ACTIVITY:
Write out every record below exactly as it appears.

DATASET EXTRACT:
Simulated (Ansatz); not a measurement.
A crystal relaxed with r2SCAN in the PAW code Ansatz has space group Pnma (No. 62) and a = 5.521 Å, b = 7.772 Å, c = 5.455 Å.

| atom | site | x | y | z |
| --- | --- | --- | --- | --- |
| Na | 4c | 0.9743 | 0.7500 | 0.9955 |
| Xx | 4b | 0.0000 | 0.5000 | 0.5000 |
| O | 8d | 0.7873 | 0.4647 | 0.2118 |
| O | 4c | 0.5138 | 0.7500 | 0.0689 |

ANSWER AREA:
Simulated (Ansatz); not a measurement.
A crystal relaxed with r2SCAN in the PAW code Ansatz has space group Pnma (No. 62) and a = 5.521 Å, b = 7.772 Å, c = 5.455 Å.

| atom | site | x | y | z |
| --- | --- | --- | --- | --- |
| Na | 4c | 0.9743 | 0.7500 | 0.9955 |
| Xx | 4b | 0.0000 | 0.5000 | 0.5000 |
| O | 8d | 0.7873 | 0.4647 | 0.2118 |
| O | 4c | 0.5138 | 0.7500 | 0.0689 |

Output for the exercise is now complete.